REQUIRED ACTION ->
Set down exactly the lines below between the line holding "The reference input" and the line holding "The run converges in 15", inclusive; no other line belongs in the answer.

+++ SOURCE DATA +++

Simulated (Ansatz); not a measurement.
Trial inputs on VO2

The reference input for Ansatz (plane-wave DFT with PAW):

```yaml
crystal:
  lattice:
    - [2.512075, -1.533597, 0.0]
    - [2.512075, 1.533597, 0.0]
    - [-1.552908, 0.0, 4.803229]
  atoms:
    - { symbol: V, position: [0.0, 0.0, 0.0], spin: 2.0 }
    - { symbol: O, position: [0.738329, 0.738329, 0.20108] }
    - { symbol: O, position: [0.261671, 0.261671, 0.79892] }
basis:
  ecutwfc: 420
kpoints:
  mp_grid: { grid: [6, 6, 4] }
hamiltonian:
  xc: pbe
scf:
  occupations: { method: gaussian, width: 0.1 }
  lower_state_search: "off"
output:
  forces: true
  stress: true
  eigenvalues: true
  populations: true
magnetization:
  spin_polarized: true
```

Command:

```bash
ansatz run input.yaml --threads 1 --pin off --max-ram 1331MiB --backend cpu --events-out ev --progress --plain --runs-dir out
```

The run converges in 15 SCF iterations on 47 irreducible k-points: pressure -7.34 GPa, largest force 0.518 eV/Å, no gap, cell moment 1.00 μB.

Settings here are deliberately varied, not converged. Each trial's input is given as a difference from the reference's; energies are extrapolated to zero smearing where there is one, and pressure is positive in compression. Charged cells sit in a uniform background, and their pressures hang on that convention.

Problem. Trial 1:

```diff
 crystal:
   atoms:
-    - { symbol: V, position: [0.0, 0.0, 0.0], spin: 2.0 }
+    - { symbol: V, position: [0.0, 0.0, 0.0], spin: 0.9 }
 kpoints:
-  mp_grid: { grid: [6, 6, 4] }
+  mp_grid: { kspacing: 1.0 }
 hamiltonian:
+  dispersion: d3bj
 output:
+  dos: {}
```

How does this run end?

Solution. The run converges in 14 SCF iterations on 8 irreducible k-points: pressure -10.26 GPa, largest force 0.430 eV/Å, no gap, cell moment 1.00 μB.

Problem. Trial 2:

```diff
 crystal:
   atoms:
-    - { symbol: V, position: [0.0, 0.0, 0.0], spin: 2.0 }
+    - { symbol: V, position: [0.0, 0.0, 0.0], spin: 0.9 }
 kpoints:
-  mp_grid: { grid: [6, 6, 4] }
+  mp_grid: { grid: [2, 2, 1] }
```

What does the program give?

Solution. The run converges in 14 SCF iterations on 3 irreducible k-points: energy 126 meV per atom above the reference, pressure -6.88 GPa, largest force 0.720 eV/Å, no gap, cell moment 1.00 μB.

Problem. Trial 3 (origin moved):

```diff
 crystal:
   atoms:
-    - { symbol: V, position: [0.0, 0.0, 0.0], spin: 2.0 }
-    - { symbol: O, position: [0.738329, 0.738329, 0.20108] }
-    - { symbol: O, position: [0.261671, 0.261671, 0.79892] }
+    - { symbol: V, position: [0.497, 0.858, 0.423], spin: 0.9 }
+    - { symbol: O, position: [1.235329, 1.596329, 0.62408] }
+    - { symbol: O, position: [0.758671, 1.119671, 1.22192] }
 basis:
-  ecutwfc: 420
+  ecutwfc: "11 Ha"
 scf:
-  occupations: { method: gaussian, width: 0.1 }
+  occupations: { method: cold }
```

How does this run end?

+++

EXERCISE OUTPUT ->
The reference input for Ansatz (plane-wave DFT with PAW):

```yaml
crystal:
  lattice:
    - [2.512075, -1.533597, 0.0]
    - [2.512075, 1.533597, 0.0]
    - [-1.552908, 0.0, 4.803229]
  atoms:
    - { symbol: V, position: [0.0, 0.0, 0.0], spin: 2.0 }
    - { symbol: O, position: [0.738329, 0.738329, 0.20108] }
    - { symbol: O, position: [0.261671, 0.261671, 0.79892] }
basis:
  ecutwfc: 420
kpoints:
  mp_grid: { grid: [6, 6, 4] }
hamiltonian:
  xc: pbe
scf:
  occupations: { method: gaussian, width: 0.1 }
  lower_state_search: "off"
output:
  forces: true
  stress: true
  eigenvalues: true
  populations: true
magnetization:
  spin_polarized: true
```

Command:

```bash
ansatz run input.yaml --threads 1 --pin off --max-ram 1331MiB --backend cpu --events-out ev --progress --plain --runs-dir out
```

The run converges in 15 SCF iterations on 47 irreducible k-points: pressure -7.34 GPa, largest force 0.518 eV/Å, no gap, cell moment 1.00 μB.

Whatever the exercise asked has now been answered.